--------------------------------

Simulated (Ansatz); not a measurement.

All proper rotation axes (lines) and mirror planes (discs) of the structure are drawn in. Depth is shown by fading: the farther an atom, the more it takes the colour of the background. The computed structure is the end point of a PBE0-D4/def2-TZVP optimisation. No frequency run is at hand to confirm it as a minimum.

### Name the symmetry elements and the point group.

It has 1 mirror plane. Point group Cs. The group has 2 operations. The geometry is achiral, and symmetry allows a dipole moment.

--------------------------------

### Work instruction
Look above for the line with "All proper rotation" and the line with "### Name the", and reproduce exactly those two lines plus every line between, nothing more.

### Response area
All proper rotation axes (lines) and mirror planes (discs) of the structure are drawn in. Depth is shown by fading: the farther an atom, the more it takes the colour of the background. The computed structure is the end point of a PBE0-D4/def2-TZVP optimisation. No frequency run is at hand to confirm it as a minimum.

### Name the symmetry elements and the point group.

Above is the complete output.